Assigned task
The stretch wanted below opens at the line containing "-9.5300 | 0.0223 |" and closes at the line containing "Neighbours of H109". Please return it exactly, with no other lines.

Excerpted data
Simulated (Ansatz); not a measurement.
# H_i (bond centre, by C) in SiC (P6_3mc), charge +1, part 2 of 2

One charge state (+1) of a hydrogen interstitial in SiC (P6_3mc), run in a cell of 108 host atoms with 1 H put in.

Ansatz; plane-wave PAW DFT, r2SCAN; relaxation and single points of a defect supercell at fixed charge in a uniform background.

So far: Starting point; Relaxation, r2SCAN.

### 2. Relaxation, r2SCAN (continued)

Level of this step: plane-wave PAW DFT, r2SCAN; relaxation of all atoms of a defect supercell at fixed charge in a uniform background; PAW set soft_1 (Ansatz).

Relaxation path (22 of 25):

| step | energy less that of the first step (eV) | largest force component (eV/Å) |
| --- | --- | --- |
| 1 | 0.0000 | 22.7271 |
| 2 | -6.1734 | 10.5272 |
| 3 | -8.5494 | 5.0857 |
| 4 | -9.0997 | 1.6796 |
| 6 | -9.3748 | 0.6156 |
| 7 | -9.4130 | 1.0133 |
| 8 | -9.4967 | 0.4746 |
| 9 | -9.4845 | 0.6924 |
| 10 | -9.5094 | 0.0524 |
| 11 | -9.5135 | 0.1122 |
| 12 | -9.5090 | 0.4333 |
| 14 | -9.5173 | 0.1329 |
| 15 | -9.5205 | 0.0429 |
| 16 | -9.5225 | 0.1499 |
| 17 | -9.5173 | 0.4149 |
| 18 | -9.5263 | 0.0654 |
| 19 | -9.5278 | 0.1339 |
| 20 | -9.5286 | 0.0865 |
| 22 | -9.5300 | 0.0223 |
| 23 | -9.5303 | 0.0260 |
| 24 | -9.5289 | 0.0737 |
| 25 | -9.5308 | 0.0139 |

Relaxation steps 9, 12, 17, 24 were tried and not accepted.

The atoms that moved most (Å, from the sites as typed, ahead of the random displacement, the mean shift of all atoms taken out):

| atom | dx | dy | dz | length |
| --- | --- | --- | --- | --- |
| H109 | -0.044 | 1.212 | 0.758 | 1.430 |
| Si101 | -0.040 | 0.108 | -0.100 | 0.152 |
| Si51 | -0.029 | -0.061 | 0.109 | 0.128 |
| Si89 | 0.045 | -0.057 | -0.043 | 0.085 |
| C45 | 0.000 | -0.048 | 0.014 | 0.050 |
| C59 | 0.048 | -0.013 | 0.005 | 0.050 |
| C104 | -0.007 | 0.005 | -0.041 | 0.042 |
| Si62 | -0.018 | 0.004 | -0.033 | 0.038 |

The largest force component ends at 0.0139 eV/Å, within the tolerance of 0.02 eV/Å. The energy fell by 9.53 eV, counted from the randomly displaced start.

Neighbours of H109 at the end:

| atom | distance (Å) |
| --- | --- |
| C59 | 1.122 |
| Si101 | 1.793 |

Answer box
| 22 | -9.5300 | 0.0223 |
| 23 | -9.5303 | 0.0260 |
| 24 | -9.5289 | 0.0737 |
| 25 | -9.5308 | 0.0139 |

Relaxation steps 9, 12, 17, 24 were tried and not accepted.

The atoms that moved most (Å, from the sites as typed, ahead of the random displacement, the mean shift of all atoms taken out):

| atom | dx | dy | dz | length |
| --- | --- | --- | --- | --- |
| H109 | -0.044 | 1.212 | 0.758 | 1.430 |
| Si101 | -0.040 | 0.108 | -0.100 | 0.152 |
| Si51 | -0.029 | -0.061 | 0.109 | 0.128 |
| Si89 | 0.045 | -0.057 | -0.043 | 0.085 |
| C45 | 0.000 | -0.048 | 0.014 | 0.050 |
| C59 | 0.048 | -0.013 | 0.005 | 0.050 |
| C104 | -0.007 | 0.005 | -0.041 | 0.042 |
| Si62 | -0.018 | 0.004 | -0.033 | 0.038 |

The largest force component ends at 0.0139 eV/Å, within the tolerance of 0.02 eV/Å. The energy fell by 9.53 eV, counted from the randomly displaced start.

Neighbours of H109 at the end:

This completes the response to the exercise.